### WORK INSTRUCTION
In the entries below, find the line with "### Question" and the line with "- isotropic strain −1.20 %, band gap: 1.66 eV". Return those two lines and all lines between them, exactly.

### SOURCE INFORMATION
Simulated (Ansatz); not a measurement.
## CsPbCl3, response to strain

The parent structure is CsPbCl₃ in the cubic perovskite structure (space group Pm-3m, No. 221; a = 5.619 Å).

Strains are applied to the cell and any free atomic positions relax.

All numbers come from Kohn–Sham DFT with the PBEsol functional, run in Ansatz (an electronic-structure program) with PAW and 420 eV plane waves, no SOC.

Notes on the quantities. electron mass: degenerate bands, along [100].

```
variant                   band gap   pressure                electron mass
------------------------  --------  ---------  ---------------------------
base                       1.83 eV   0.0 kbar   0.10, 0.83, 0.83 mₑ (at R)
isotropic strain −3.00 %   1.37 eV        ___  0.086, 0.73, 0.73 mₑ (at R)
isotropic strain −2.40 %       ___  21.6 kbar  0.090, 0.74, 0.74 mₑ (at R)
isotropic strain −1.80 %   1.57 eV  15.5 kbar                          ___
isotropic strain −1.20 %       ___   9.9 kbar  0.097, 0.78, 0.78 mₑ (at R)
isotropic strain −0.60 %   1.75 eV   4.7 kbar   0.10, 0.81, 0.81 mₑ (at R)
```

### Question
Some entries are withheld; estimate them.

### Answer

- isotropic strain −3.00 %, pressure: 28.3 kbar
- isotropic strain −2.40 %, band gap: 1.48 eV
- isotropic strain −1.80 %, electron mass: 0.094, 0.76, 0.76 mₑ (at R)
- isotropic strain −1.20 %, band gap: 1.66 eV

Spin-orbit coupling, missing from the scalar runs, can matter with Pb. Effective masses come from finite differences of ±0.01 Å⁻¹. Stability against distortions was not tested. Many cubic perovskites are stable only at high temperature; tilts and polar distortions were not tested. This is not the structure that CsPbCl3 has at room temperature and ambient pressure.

### EXERCISE RESULT
### Question
Some entries are withheld; estimate them.

### Answer

- isotropic strain −3.00 %, pressure: 28.3 kbar
- isotropic strain −2.40 %, band gap: 1.48 eV
- isotropic strain −1.80 %, electron mass: 0.094, 0.76, 0.76 mₑ (at R)
- isotropic strain −1.20 %, band gap: 1.66 eV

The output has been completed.